DATA RECORDS:
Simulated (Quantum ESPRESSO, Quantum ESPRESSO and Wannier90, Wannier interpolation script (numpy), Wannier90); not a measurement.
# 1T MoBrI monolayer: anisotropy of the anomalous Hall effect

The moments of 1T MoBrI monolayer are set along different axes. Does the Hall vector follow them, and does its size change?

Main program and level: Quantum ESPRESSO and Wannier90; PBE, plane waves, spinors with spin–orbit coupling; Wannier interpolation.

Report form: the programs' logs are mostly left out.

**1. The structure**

REQUIRED ACTION: Retype the complete listing exactly.

WRITTEN REPLY:
Simulated (Quantum ESPRESSO, Quantum ESPRESSO and Wannier90, Wannier interpolation script (numpy), Wannier90); not a measurement.
# 1T MoBrI monolayer: anisotropy of the anomalous Hall effect

The moments of 1T MoBrI monolayer are set along different axes. Does the Hall vector follow them, and does its size change?

Main program and level: Quantum ESPRESSO and Wannier90; PBE, plane waves, spinors with spin–orbit coupling; Wannier interpolation.

Report form: the programs' logs are mostly left out.

**1. The structure**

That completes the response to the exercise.